**Task item**
The expected output is a verbatim reprint of the lines from the beginning of the data that follows through the line that contains "Space group Pm-3m".

**Material provided**
---------------

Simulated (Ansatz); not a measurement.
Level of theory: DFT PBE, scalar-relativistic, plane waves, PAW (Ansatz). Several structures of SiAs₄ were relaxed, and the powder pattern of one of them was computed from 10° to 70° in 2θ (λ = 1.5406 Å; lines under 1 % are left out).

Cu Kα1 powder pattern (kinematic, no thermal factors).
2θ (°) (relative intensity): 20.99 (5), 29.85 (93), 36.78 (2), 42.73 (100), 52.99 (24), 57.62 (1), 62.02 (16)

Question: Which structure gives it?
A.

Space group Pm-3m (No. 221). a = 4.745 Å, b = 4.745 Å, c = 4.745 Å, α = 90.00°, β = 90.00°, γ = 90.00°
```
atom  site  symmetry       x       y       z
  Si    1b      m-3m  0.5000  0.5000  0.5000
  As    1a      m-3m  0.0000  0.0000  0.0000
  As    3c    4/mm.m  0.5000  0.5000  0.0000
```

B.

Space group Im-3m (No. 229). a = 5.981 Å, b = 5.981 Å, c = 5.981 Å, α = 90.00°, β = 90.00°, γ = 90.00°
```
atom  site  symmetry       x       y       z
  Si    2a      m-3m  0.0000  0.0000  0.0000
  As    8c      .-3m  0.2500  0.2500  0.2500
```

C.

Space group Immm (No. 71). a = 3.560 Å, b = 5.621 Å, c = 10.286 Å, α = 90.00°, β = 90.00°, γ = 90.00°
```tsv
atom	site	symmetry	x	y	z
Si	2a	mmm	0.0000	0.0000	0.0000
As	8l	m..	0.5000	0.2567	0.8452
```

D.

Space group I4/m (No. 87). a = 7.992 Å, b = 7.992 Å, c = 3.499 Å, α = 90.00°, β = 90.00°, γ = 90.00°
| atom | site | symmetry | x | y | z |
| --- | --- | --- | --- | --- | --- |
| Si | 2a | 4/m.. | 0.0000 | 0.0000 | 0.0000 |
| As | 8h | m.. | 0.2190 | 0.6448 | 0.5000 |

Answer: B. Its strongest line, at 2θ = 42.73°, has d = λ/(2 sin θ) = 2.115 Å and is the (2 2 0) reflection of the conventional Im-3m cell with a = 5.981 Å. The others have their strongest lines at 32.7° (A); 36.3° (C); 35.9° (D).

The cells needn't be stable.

---------------

**Exercise response**
Simulated (Ansatz); not a measurement.
Level of theory: DFT PBE, scalar-relativistic, plane waves, PAW (Ansatz). Several structures of SiAs₄ were relaxed, and the powder pattern of one of them was computed from 10° to 70° in 2θ (λ = 1.5406 Å; lines under 1 % are left out).

Cu Kα1 powder pattern (kinematic, no thermal factors).
2θ (°) (relative intensity): 20.99 (5), 29.85 (93), 36.78 (2), 42.73 (100), 52.99 (24), 57.62 (1), 62.02 (16)

Question: Which structure gives it?
A.

Space group Pm-3m (No. 221). a = 4.745 Å, b = 4.745 Å, c = 4.745 Å, α = 90.00°, β = 90.00°, γ = 90.00°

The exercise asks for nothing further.